### WORK TASK
From the first line to the last, copy the data below word for word.

### SOURCE INFORMATION
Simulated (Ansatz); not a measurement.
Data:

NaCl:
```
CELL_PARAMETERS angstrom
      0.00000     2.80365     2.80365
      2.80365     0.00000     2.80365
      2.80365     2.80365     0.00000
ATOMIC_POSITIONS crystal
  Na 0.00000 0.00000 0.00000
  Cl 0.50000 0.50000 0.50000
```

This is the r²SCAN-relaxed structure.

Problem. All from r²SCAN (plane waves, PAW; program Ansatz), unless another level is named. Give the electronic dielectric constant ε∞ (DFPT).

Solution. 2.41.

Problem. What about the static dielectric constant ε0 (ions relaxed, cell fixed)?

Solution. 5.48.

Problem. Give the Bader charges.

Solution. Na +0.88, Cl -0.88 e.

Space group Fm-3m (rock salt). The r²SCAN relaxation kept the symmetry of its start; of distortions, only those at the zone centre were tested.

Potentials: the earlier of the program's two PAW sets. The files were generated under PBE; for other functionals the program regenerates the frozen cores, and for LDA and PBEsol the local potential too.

### WRITTEN REPLY
Simulated (Ansatz); not a measurement.
Data:

NaCl:
```
CELL_PARAMETERS angstrom
      0.00000     2.80365     2.80365
      2.80365     0.00000     2.80365
      2.80365     2.80365     0.00000
ATOMIC_POSITIONS crystal
  Na 0.00000 0.00000 0.00000
  Cl 0.50000 0.50000 0.50000
```

This is the r²SCAN-relaxed structure.

Problem. All from r²SCAN (plane waves, PAW; program Ansatz), unless another level is named. Give the electronic dielectric constant ε∞ (DFPT).

Solution. 2.41.

Problem. What about the static dielectric constant ε0 (ions relaxed, cell fixed)?

Solution. 5.48.

Problem. Give the Bader charges.

Solution. Na +0.88, Cl -0.88 e.

Space group Fm-3m (rock salt). The r²SCAN relaxation kept the symmetry of its start; of distortions, only those at the zone centre were tested.

Potentials: the earlier of the program's two PAW sets. The files were generated under PBE; for other functionals the program regenerates the frozen cores, and for LDA and PBEsol the local potential too.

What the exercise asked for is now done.